-=-=-=-=-

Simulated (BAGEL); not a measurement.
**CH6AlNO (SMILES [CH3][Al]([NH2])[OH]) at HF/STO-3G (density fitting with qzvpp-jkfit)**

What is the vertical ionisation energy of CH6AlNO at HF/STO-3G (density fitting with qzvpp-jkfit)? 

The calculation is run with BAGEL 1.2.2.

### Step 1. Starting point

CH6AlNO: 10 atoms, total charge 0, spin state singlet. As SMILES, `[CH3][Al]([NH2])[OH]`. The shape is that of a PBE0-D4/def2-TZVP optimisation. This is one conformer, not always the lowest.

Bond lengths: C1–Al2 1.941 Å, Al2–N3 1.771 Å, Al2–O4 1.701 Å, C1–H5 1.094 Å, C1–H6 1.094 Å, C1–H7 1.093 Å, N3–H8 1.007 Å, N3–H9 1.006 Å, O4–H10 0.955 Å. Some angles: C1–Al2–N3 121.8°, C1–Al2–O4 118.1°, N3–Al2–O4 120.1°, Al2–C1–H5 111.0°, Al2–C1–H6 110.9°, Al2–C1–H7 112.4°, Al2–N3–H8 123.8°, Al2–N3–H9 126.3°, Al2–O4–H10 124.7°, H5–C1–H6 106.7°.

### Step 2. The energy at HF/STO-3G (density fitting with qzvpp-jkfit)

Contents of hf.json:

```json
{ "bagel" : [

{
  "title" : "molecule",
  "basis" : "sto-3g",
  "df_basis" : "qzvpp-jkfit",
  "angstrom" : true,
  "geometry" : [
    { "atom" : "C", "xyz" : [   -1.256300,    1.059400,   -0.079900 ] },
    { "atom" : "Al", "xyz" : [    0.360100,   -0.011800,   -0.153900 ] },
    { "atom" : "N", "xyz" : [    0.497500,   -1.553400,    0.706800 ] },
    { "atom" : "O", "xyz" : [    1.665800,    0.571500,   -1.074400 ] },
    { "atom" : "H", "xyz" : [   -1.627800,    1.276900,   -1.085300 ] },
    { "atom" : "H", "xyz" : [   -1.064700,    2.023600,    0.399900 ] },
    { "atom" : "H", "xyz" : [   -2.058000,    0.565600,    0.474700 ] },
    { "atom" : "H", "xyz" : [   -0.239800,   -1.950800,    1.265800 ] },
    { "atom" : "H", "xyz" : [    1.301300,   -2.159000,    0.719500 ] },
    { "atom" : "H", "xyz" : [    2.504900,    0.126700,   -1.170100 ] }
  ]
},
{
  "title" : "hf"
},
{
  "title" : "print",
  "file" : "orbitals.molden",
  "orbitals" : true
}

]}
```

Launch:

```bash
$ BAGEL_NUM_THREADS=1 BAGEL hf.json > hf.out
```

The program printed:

-=-=-=-=-

### Requirement
What is needed is a word-for-word copy of the records above, from the first line through the line that contains "Bond lengths: C1–Al2".

### Written answer
Simulated (BAGEL); not a measurement.
**CH6AlNO (SMILES [CH3][Al]([NH2])[OH]) at HF/STO-3G (density fitting with qzvpp-jkfit)**

What is the vertical ionisation energy of CH6AlNO at HF/STO-3G (density fitting with qzvpp-jkfit)? 

The calculation is run with BAGEL 1.2.2.

### Step 1. Starting point

CH6AlNO: 10 atoms, total charge 0, spin state singlet. As SMILES, `[CH3][Al]([NH2])[OH]`. The shape is that of a PBE0-D4/def2-TZVP optimisation. This is one conformer, not always the lowest.

Bond lengths: C1–Al2 1.941 Å, Al2–N3 1.771 Å, Al2–O4 1.701 Å, C1–H5 1.094 Å, C1–H6 1.094 Å, C1–H7 1.093 Å, N3–H8 1.007 Å, N3–H9 1.006 Å, O4–H10 0.955 Å. Some angles: C1–Al2–N3 121.8°, C1–Al2–O4 118.1°, N3–Al2–O4 120.1°, Al2–C1–H5 111.0°, Al2–C1–H6 110.9°, Al2–C1–H7 112.4°, Al2–N3–H8 123.8°, Al2–N3–H9 126.3°, Al2–O4–H10 124.7°, H5–C1–H6 106.7°.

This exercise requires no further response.